= Dataset =
⟨
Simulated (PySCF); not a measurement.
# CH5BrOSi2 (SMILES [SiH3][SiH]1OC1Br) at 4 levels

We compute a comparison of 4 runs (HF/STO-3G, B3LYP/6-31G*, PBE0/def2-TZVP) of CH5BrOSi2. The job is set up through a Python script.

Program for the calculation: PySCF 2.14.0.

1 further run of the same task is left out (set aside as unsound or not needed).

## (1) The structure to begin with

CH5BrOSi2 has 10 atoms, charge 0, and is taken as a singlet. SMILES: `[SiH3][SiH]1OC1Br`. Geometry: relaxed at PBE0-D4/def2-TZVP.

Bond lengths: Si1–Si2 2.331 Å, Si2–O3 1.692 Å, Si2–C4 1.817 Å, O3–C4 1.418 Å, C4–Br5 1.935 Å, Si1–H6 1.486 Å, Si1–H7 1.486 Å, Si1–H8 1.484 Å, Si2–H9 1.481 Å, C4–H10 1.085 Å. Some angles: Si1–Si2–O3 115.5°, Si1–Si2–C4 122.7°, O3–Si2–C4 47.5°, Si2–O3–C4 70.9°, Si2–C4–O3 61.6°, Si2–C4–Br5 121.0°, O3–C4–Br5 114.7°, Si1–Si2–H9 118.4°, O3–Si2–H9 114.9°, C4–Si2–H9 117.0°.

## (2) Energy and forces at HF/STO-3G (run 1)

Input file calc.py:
⟩

= Requirement =
Among the entries above, the lines between the ones containing "## (1) The structure to begin with" and "## (2) Energy and forces at HF/STO-3G (run 1)", inclusive, are to be transcribed exactly. No other line is to be given.

= Exercise solution =
## (1) The structure to begin with

CH5BrOSi2 has 10 atoms, charge 0, and is taken as a singlet. SMILES: `[SiH3][SiH]1OC1Br`. Geometry: relaxed at PBE0-D4/def2-TZVP.

Bond lengths: Si1–Si2 2.331 Å, Si2–O3 1.692 Å, Si2–C4 1.817 Å, O3–C4 1.418 Å, C4–Br5 1.935 Å, Si1–H6 1.486 Å, Si1–H7 1.486 Å, Si1–H8 1.484 Å, Si2–H9 1.481 Å, C4–H10 1.085 Å. Some angles: Si1–Si2–O3 115.5°, Si1–Si2–C4 122.7°, O3–Si2–C4 47.5°, Si2–O3–C4 70.9°, Si2–C4–O3 61.6°, Si2–C4–Br5 121.0°, O3–C4–Br5 114.7°, Si1–Si2–H9 118.4°, O3–Si2–H9 114.9°, C4–Si2–H9 117.0°.

## (2) Energy and forces at HF/STO-3G (run 1)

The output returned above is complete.